## Record set
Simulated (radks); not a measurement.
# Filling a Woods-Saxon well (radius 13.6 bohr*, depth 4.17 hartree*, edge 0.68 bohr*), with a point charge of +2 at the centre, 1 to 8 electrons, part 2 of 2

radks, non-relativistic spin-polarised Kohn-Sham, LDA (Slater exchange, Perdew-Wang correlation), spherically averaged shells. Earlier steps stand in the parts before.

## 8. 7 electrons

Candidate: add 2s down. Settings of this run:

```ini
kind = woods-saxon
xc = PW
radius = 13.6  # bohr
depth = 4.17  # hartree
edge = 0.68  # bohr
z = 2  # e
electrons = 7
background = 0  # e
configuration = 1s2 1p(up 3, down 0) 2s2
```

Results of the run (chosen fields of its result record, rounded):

## Activity
Would you reproduce the material above exactly as it reads?

## Task answer
Simulated (radks); not a measurement.
# Filling a Woods-Saxon well (radius 13.6 bohr*, depth 4.17 hartree*, edge 0.68 bohr*), with a point charge of +2 at the centre, 1 to 8 electrons, part 2 of 2

radks, non-relativistic spin-polarised Kohn-Sham, LDA (Slater exchange, Perdew-Wang correlation), spherically averaged shells. Earlier steps stand in the parts before.

## 8. 7 electrons

Candidate: add 2s down. Settings of this run:

```ini
kind = woods-saxon
xc = PW
radius = 13.6  # bohr
depth = 4.17  # hartree
edge = 0.68  # bohr
z = 2  # e
electrons = 7
background = 0  # e
configuration = 1s2 1p(up 3, down 0) 2s2
```

Results of the run (chosen fields of its result record, rounded):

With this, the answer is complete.